=== Section Start ===

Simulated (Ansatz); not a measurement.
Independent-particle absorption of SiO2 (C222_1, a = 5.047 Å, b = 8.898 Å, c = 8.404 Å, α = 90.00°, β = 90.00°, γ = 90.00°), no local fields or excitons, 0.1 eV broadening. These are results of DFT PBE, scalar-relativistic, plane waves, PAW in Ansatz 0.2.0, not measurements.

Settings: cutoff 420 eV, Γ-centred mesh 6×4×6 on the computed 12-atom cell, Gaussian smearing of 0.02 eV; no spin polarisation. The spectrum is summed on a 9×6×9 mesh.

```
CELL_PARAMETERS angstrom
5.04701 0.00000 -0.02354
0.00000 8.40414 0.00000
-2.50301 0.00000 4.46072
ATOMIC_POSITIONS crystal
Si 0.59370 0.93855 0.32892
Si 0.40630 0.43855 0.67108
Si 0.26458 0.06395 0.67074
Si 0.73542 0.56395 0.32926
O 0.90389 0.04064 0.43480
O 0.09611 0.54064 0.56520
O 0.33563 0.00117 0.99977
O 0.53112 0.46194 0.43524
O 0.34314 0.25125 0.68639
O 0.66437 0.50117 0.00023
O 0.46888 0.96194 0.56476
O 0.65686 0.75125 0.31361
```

=== Section End ===

> **Required action**:
Reproduce the entries exactly, but only from their first line to the line holding "Independent-particle absorption of", with that last line kept.

> **Exercise output**:
Simulated (Ansatz); not a measurement.
Independent-particle absorption of SiO2 (C222_1, a = 5.047 Å, b = 8.898 Å, c = 8.404 Å, α = 90.00°, β = 90.00°, γ = 90.00°), no local fields or excitons, 0.1 eV broadening. These are results of DFT PBE, scalar-relativistic, plane waves, PAW in Ansatz 0.2.0, not measurements.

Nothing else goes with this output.